===
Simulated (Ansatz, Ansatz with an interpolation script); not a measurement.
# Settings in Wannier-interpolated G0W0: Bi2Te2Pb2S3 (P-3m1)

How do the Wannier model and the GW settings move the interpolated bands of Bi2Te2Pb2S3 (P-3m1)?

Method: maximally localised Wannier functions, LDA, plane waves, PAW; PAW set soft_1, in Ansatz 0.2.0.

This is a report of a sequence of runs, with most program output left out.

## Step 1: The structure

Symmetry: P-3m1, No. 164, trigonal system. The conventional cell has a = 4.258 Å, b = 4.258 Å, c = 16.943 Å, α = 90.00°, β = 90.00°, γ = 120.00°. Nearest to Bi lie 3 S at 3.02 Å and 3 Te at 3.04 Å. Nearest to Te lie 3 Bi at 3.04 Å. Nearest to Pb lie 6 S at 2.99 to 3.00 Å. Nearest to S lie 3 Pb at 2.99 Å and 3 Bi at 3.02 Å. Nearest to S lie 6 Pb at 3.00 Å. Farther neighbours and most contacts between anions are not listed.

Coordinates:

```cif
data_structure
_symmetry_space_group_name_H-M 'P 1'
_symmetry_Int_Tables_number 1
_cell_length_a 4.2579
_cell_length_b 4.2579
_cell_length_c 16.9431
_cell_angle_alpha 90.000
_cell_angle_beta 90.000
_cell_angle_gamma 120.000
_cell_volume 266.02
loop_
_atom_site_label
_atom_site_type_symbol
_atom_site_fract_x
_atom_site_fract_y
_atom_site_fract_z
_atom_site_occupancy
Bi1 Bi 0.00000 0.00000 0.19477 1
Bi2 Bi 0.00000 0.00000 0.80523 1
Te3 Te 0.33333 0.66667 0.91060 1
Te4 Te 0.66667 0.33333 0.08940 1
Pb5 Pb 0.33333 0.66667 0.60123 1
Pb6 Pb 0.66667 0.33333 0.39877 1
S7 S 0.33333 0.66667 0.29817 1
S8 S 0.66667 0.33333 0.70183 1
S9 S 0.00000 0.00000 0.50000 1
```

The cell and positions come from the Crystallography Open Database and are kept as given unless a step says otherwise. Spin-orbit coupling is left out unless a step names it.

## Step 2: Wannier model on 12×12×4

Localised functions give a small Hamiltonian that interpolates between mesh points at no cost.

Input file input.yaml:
===

## Task item
Give back the opening line of the records above and every line after it, up to and including the one with "How do the Wannier", unchanged.

## Answer box
Simulated (Ansatz, Ansatz with an interpolation script); not a measurement.
# Settings in Wannier-interpolated G0W0: Bi2Te2Pb2S3 (P-3m1)

How do the Wannier model and the GW settings move the interpolated bands of Bi2Te2Pb2S3 (P-3m1)?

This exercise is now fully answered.